LISTED RECORDS »
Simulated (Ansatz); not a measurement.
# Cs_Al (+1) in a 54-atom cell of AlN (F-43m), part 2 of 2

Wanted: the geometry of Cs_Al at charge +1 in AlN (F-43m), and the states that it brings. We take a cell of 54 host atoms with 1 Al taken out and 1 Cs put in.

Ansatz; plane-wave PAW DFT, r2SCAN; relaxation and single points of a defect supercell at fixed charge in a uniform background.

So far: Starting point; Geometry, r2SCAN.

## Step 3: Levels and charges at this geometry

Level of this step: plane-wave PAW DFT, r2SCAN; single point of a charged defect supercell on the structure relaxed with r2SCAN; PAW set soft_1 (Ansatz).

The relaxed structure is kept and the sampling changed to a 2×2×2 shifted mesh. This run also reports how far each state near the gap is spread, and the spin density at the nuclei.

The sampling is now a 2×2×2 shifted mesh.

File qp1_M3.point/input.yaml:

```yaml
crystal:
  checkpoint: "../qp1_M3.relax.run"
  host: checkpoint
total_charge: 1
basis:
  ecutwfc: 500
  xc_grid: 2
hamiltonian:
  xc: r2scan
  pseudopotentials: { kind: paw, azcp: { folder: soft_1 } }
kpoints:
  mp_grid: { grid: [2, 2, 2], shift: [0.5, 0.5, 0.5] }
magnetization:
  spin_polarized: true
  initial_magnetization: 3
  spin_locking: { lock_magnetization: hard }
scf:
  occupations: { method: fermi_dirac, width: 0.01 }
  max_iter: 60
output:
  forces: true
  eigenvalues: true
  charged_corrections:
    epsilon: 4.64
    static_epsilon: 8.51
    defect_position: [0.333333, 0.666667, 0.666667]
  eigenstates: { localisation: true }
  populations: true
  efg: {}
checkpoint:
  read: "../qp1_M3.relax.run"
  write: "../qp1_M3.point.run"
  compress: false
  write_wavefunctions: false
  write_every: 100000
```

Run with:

ASSIGNED TASK »
Beginning with the line above that contains "So far: Starting point; Geometry, r2SCAN.", copy each line exactly up to and including the line that contains "Level of this", and go no further.

RESPONSE AREA »
So far: Starting point; Geometry, r2SCAN.

## Step 3: Levels and charges at this geometry

Level of this step: plane-wave PAW DFT, r2SCAN; single point of a charged defect supercell on the structure relaxed with r2SCAN; PAW set soft_1 (Ansatz).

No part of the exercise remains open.